>>

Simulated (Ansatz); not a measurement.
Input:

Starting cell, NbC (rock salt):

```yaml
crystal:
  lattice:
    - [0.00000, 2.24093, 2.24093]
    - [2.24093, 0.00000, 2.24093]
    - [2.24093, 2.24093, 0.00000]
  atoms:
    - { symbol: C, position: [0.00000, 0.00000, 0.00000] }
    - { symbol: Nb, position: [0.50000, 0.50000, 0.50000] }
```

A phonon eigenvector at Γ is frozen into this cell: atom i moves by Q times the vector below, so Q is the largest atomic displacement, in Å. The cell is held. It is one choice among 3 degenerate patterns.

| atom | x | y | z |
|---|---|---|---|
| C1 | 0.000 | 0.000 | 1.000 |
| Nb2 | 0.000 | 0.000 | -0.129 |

<<

» Requirement: Every line above is to be duplicated exactly as shown.

» Reply:
Simulated (Ansatz); not a measurement.
Input:

Starting cell, NbC (rock salt):

```yaml
crystal:
  lattice:
    - [0.00000, 2.24093, 2.24093]
    - [2.24093, 0.00000, 2.24093]
    - [2.24093, 2.24093, 0.00000]
  atoms:
    - { symbol: C, position: [0.00000, 0.00000, 0.00000] }
    - { symbol: Nb, position: [0.50000, 0.50000, 0.50000] }
```

A phonon eigenvector at Γ is frozen into this cell: atom i moves by Q times the vector below, so Q is the largest atomic displacement, in Å. The cell is held. It is one choice among 3 degenerate patterns.

| atom | x | y | z |
|---|---|---|---|
| C1 | 0.000 | 0.000 | 1.000 |
| Nb2 | 0.000 | 0.000 | -0.129 |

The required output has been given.